- Data listing:
★ ★ ★ ★ ★
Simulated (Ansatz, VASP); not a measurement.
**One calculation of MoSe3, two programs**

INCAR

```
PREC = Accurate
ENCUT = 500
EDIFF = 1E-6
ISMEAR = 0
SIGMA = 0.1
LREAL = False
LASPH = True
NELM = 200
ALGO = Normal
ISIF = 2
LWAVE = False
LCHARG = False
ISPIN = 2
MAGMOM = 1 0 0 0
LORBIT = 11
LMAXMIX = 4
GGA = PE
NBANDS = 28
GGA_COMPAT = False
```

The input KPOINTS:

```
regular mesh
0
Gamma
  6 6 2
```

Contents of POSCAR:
★ ★ ★ ★ ★

- Brief:
Emit the full listing verbatim.

- Task response:
Simulated (Ansatz, VASP); not a measurement.
**One calculation of MoSe3, two programs**

INCAR

```
PREC = Accurate
ENCUT = 500
EDIFF = 1E-6
ISMEAR = 0
SIGMA = 0.1
LREAL = False
LASPH = True
NELM = 200
ALGO = Normal
ISIF = 2
LWAVE = False
LCHARG = False
ISPIN = 2
MAGMOM = 1 0 0 0
LORBIT = 11
LMAXMIX = 4
GGA = PE
NBANDS = 28
GGA_COMPAT = False
```

The input KPOINTS:

```
regular mesh
0
Gamma
  6 6 2
```

Contents of POSCAR:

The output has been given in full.